■ **Assigned task**
A verbatim reproduction of the lines below, from the line containing "Write the native" through the line containing "NBANDS = 10 |", both ends included, is the whole required output.

■ **Supplied records**
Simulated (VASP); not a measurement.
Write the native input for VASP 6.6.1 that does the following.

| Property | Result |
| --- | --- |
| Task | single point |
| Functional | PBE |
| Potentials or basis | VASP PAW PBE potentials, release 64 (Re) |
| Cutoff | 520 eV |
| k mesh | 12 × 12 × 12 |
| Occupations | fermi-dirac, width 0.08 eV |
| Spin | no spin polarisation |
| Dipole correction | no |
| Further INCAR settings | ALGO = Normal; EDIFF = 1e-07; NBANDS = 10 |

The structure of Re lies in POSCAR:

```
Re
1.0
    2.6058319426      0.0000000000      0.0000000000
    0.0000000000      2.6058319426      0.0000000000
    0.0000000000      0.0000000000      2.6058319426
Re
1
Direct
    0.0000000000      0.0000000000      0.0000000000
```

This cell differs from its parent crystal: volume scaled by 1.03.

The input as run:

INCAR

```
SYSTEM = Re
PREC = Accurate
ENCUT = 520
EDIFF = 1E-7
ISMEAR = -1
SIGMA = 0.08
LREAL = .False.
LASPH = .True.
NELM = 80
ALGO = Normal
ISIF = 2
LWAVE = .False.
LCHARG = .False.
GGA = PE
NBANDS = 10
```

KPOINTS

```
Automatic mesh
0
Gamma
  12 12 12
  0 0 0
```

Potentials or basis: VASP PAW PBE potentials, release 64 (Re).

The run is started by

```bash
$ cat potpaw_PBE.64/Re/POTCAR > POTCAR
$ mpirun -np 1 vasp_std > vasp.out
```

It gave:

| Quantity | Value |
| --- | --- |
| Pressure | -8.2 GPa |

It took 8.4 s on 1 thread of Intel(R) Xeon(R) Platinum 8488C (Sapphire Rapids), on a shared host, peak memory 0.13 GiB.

■ **Answer space**
Write the native input for VASP 6.6.1 that does the following.

| Property | Result |
| --- | --- |
| Task | single point |
| Functional | PBE |
| Potentials or basis | VASP PAW PBE potentials, release 64 (Re) |
| Cutoff | 520 eV |
| k mesh | 12 × 12 × 12 |
| Occupations | fermi-dirac, width 0.08 eV |
| Spin | no spin polarisation |
| Dipole correction | no |
| Further INCAR settings | ALGO = Normal; EDIFF = 1e-07; NBANDS = 10 |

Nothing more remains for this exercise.